+++ Data excerpts

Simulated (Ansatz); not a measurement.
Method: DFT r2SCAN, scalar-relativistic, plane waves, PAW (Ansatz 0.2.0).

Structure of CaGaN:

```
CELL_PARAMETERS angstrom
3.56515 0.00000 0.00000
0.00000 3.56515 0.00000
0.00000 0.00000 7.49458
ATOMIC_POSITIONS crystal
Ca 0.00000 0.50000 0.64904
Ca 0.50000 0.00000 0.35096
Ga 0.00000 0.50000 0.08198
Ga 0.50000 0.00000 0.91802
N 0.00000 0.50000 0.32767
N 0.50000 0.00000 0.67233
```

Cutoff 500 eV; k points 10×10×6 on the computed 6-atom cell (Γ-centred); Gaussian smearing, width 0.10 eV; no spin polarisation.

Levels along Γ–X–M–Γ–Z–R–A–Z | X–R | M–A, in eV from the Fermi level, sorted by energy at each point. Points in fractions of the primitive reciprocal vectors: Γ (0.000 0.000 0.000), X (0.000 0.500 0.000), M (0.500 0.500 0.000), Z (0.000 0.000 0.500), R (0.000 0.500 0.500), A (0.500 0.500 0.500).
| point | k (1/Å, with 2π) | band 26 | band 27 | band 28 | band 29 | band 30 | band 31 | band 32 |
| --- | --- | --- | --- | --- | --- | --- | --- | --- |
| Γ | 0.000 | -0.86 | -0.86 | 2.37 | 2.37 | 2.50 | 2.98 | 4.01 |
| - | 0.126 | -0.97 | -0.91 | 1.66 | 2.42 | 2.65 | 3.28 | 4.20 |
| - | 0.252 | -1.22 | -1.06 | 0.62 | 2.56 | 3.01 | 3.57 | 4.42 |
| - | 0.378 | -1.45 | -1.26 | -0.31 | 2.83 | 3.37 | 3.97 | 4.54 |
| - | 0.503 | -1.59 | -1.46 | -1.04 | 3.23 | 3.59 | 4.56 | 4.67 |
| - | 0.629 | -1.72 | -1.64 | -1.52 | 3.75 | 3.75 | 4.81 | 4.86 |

++++++

Exercise: Begin with the first line of the data above and, please, print each line exactly until you have printed the line containing "Cutoff 500 eV;"; print nothing else.

Response area:
Simulated (Ansatz); not a measurement.
Method: DFT r2SCAN, scalar-relativistic, plane waves, PAW (Ansatz 0.2.0).

Structure of CaGaN:

```
CELL_PARAMETERS angstrom
3.56515 0.00000 0.00000
0.00000 3.56515 0.00000
0.00000 0.00000 7.49458
ATOMIC_POSITIONS crystal
Ca 0.00000 0.50000 0.64904
Ca 0.50000 0.00000 0.35096
Ga 0.00000 0.50000 0.08198
Ga 0.50000 0.00000 0.91802
N 0.00000 0.50000 0.32767
N 0.50000 0.00000 0.67233
```

Cutoff 500 eV; k points 10×10×6 on the computed 6-atom cell (Γ-centred); Gaussian smearing, width 0.10 eV; no spin polarisation.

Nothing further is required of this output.